= Assigned task =
Restate word for word the lines of the material below, from the line with "- enthalpy of" to the line with "- proton affinity", both lines included, and no others.

= Listed records =
=-=-=-=-=
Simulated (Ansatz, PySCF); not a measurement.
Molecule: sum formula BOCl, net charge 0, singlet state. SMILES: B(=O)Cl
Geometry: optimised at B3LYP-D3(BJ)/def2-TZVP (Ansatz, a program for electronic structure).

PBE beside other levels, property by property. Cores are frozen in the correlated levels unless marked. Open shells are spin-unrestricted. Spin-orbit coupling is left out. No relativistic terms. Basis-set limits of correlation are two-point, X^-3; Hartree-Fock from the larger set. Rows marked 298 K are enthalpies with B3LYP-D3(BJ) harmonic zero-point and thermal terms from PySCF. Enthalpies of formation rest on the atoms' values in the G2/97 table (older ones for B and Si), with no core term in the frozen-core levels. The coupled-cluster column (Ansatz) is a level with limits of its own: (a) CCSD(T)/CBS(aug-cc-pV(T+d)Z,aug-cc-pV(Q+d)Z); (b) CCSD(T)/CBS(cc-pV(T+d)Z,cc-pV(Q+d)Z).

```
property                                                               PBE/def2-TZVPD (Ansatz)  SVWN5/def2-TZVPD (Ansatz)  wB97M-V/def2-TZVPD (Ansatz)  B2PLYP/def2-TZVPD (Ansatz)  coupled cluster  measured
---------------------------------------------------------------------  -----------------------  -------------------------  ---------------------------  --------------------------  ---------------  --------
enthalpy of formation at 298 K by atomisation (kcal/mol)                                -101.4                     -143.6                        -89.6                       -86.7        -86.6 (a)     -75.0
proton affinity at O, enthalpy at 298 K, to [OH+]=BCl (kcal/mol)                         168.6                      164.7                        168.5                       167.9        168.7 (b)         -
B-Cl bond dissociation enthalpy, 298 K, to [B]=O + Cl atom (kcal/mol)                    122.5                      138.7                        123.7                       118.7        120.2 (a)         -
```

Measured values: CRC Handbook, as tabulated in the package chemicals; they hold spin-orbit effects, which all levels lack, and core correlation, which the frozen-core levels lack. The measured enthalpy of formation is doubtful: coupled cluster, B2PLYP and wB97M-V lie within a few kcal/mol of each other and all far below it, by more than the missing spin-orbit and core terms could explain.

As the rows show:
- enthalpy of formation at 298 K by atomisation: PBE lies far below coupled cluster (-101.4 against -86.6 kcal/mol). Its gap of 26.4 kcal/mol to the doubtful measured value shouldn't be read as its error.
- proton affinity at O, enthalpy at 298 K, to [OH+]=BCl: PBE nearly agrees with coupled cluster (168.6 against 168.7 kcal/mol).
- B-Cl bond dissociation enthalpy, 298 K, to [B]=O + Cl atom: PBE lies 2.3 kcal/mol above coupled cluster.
=-=-=-=-=

= Reply =
- enthalpy of formation at 298 K by atomisation: PBE lies far below coupled cluster (-101.4 against -86.6 kcal/mol). Its gap of 26.4 kcal/mol to the doubtful measured value shouldn't be read as its error.
- proton affinity at O, enthalpy at 298 K, to [OH+]=BCl: PBE nearly agrees with coupled cluster (168.6 against 168.7 kcal/mol).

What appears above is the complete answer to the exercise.